- - - - - - -

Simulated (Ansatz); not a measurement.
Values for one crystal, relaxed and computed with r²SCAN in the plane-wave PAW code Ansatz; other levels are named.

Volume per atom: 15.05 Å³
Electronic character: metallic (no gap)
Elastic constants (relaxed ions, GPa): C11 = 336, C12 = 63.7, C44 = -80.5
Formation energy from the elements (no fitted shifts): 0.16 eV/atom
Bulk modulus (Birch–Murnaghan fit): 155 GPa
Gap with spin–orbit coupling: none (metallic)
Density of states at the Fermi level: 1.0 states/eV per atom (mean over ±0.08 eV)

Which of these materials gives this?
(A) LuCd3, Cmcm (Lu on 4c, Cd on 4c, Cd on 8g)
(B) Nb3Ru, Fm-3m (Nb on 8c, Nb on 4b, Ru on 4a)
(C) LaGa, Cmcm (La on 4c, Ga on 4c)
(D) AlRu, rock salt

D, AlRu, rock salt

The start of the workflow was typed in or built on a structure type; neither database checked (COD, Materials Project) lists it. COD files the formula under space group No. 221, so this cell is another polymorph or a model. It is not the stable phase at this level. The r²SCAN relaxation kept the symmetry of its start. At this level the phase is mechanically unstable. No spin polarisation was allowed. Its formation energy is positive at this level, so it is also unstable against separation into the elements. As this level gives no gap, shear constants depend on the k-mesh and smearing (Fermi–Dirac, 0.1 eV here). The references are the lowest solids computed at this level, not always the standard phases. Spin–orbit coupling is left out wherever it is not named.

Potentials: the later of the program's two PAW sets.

- - - - - - -

### [Action item]
Print every line of the material above exactly.

### [Answer box]
Simulated (Ansatz); not a measurement.
Values for one crystal, relaxed and computed with r²SCAN in the plane-wave PAW code Ansatz; other levels are named.

Volume per atom: 15.05 Å³
Electronic character: metallic (no gap)
Elastic constants (relaxed ions, GPa): C11 = 336, C12 = 63.7, C44 = -80.5
Formation energy from the elements (no fitted shifts): 0.16 eV/atom
Bulk modulus (Birch–Murnaghan fit): 155 GPa
Gap with spin–orbit coupling: none (metallic)
Density of states at the Fermi level: 1.0 states/eV per atom (mean over ±0.08 eV)

Which of these materials gives this?
(A) LuCd3, Cmcm (Lu on 4c, Cd on 4c, Cd on 8g)
(B) Nb3Ru, Fm-3m (Nb on 8c, Nb on 4b, Ru on 4a)
(C) LaGa, Cmcm (La on 4c, Ga on 4c)
(D) AlRu, rock salt

D, AlRu, rock salt

The start of the workflow was typed in or built on a structure type; neither database checked (COD, Materials Project) lists it. COD files the formula under space group No. 221, so this cell is another polymorph or a model. It is not the stable phase at this level. The r²SCAN relaxation kept the symmetry of its start. At this level the phase is mechanically unstable. No spin polarisation was allowed. Its formation energy is positive at this level, so it is also unstable against separation into the elements. As this level gives no gap, shear constants depend on the k-mesh and smearing (Fermi–Dirac, 0.1 eV here). The references are the lowest solids computed at this level, not always the standard phases. Spin–orbit coupling is left out wherever it is not named.

Potentials: the later of the program's two PAW sets.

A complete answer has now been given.